******************************

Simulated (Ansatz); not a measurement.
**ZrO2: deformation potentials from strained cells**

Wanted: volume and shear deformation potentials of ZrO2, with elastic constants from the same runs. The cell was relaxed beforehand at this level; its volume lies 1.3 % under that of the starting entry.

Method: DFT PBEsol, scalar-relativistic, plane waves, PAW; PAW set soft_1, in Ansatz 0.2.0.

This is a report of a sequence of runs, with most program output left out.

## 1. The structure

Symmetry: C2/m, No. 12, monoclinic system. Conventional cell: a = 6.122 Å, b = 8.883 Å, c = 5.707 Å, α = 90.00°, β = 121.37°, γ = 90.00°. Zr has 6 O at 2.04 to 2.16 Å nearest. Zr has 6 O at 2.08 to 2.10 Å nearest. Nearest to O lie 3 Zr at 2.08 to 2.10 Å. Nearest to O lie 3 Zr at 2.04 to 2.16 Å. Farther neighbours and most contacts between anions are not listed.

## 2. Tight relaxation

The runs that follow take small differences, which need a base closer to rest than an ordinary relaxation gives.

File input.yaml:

******************************

__Assigned task__: Could you reproduce every entry above exactly as written?

__Exercise result__:
Simulated (Ansatz); not a measurement.
**ZrO2: deformation potentials from strained cells**

Wanted: volume and shear deformation potentials of ZrO2, with elastic constants from the same runs. The cell was relaxed beforehand at this level; its volume lies 1.3 % under that of the starting entry.

Method: DFT PBEsol, scalar-relativistic, plane waves, PAW; PAW set soft_1, in Ansatz 0.2.0.

This is a report of a sequence of runs, with most program output left out.

## 1. The structure

Symmetry: C2/m, No. 12, monoclinic system. Conventional cell: a = 6.122 Å, b = 8.883 Å, c = 5.707 Å, α = 90.00°, β = 121.37°, γ = 90.00°. Zr has 6 O at 2.04 to 2.16 Å nearest. Zr has 6 O at 2.08 to 2.10 Å nearest. Nearest to O lie 3 Zr at 2.08 to 2.10 Å. Nearest to O lie 3 Zr at 2.04 to 2.16 Å. Farther neighbours and most contacts between anions are not listed.

## 2. Tight relaxation

The runs that follow take small differences, which need a base closer to rest than an ordinary relaxation gives.

File input.yaml:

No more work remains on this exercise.